## Required action
Write out the data exactly from its first line onward, ending with the line in which "Level of theory: r²SCAN+rVV10" appears.

## Information given
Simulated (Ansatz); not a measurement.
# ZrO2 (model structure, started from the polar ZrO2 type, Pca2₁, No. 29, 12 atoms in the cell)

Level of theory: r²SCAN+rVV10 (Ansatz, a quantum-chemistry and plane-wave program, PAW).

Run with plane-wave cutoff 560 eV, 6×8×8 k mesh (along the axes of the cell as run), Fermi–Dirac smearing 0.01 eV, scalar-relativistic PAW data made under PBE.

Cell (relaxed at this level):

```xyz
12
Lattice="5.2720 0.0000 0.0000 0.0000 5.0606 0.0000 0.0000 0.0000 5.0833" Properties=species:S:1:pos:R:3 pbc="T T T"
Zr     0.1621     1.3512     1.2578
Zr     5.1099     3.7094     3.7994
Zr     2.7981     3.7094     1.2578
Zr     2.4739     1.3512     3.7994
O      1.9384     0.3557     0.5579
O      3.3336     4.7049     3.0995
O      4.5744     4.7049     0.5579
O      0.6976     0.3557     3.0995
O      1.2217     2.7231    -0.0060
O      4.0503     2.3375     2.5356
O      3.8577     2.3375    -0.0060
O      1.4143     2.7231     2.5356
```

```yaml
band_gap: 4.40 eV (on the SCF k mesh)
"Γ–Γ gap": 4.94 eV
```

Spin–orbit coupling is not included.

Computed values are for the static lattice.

## Your solution
Simulated (Ansatz); not a measurement.
# ZrO2 (model structure, started from the polar ZrO2 type, Pca2₁, No. 29, 12 atoms in the cell)

Level of theory: r²SCAN+rVV10 (Ansatz, a quantum-chemistry and plane-wave program, PAW).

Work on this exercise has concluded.